***** Raw data *****
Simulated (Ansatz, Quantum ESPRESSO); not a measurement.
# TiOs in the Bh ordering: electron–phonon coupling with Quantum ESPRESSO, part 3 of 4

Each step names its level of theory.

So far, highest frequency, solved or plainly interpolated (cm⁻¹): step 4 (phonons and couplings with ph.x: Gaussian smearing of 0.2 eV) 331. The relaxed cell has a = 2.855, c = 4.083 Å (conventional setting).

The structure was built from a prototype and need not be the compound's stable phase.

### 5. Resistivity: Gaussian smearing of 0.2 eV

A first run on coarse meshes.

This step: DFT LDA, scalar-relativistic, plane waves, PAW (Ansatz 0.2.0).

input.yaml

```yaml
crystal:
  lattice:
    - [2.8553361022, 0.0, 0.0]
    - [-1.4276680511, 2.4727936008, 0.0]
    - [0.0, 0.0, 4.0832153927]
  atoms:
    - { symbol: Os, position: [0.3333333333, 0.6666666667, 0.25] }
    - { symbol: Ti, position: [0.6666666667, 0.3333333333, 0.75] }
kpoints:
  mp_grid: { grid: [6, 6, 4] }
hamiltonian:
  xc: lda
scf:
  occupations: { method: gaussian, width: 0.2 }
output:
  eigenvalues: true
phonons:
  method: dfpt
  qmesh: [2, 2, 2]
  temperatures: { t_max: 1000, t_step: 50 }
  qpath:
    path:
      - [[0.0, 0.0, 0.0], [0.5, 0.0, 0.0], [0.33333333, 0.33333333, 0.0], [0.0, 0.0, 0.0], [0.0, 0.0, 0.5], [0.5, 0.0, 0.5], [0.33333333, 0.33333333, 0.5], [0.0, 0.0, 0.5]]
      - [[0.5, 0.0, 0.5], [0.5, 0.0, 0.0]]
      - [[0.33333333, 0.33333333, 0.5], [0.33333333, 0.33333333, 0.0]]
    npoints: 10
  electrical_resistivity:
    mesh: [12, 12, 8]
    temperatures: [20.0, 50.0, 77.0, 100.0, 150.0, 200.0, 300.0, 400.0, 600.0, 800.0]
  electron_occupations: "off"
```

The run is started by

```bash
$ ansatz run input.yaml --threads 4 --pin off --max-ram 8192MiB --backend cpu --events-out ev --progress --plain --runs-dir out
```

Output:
*****

In the answer, the lines from the first line of the data above through the line containing "Each step names its level of theory." must appear exactly as written, with nothing else.

> _Exercise answer_:
Simulated (Ansatz, Quantum ESPRESSO); not a measurement.
# TiOs in the Bh ordering: electron–phonon coupling with Quantum ESPRESSO, part 3 of 4

Each step names its level of theory.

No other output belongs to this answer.